**WORK ORDER**
Once you find the line with "# V_Ga-H3 in" in the entries below, return exactly every line from it through the line with "The sampling is now a 2×2×2 shifted mesh.".

**DATA SECTION**
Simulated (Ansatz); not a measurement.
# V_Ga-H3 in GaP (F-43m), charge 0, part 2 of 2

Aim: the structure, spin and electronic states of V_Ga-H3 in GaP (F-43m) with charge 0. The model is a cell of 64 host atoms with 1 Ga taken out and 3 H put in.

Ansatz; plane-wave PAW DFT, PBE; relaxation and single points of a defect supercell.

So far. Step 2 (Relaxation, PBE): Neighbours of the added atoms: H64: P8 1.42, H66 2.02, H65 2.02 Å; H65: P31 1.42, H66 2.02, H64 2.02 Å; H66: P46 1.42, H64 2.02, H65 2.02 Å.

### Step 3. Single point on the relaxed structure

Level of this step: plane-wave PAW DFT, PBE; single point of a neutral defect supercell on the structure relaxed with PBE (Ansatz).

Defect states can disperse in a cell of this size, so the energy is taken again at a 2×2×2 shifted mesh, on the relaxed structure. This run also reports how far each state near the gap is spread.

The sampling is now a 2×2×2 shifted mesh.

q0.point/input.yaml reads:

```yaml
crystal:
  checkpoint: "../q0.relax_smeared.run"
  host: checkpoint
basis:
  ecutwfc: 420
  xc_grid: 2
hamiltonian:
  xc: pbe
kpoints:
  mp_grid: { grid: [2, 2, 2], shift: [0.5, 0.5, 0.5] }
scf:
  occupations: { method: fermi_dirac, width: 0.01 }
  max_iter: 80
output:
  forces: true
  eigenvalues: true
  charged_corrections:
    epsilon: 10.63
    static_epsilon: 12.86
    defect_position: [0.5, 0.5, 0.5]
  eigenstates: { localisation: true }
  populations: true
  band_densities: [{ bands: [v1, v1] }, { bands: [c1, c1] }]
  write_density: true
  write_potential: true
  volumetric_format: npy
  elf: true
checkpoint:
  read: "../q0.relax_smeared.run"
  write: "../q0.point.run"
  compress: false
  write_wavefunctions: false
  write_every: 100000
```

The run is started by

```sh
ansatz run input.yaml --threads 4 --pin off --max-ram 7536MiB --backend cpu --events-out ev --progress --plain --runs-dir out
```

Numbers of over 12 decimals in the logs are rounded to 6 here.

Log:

**ANSWER BOX**
# V_Ga-H3 in GaP (F-43m), charge 0, part 2 of 2

Aim: the structure, spin and electronic states of V_Ga-H3 in GaP (F-43m) with charge 0. The model is a cell of 64 host atoms with 1 Ga taken out and 3 H put in.

Ansatz; plane-wave PAW DFT, PBE; relaxation and single points of a defect supercell.

So far. Step 2 (Relaxation, PBE): Neighbours of the added atoms: H64: P8 1.42, H66 2.02, H65 2.02 Å; H65: P31 1.42, H66 2.02, H64 2.02 Å; H66: P46 1.42, H64 2.02, H65 2.02 Å.

### Step 3. Single point on the relaxed structure

Level of this step: plane-wave PAW DFT, PBE; single point of a neutral defect supercell on the structure relaxed with PBE (Ansatz).

Defect states can disperse in a cell of this size, so the energy is taken again at a 2×2×2 shifted mesh, on the relaxed structure. This run also reports how far each state near the gap is spread.

The sampling is now a 2×2×2 shifted mesh.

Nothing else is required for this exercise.